_____

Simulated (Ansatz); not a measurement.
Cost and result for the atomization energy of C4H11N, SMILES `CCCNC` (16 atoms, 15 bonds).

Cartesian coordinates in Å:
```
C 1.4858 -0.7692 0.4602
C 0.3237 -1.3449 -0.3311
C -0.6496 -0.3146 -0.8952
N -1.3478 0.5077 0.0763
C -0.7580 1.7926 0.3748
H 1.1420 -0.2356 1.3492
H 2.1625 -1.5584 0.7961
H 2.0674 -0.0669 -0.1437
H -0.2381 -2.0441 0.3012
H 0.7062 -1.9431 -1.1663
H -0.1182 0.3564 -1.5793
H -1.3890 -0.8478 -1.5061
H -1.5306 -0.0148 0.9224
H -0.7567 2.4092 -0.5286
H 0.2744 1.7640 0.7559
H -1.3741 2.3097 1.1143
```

_____

§ ASSIGNMENT: What is needed is the data above, output in full and exactly as it stands.

§ WRITTEN ANSWER:
Simulated (Ansatz); not a measurement.
Cost and result for the atomization energy of C4H11N, SMILES `CCCNC` (16 atoms, 15 bonds).

Cartesian coordinates in Å:
```
C 1.4858 -0.7692 0.4602
C 0.3237 -1.3449 -0.3311
C -0.6496 -0.3146 -0.8952
N -1.3478 0.5077 0.0763
C -0.7580 1.7926 0.3748
H 1.1420 -0.2356 1.3492
H 2.1625 -1.5584 0.7961
H 2.0674 -0.0669 -0.1437
H -0.2381 -2.0441 0.3012
H 0.7062 -1.9431 -1.1663
H -0.1182 0.3564 -1.5793
H -1.3890 -0.8478 -1.5061
H -1.5306 -0.0148 0.9224
H -0.7567 2.4092 -0.5286
H 0.2744 1.7640 0.7559
H -1.3741 2.3097 1.1143
```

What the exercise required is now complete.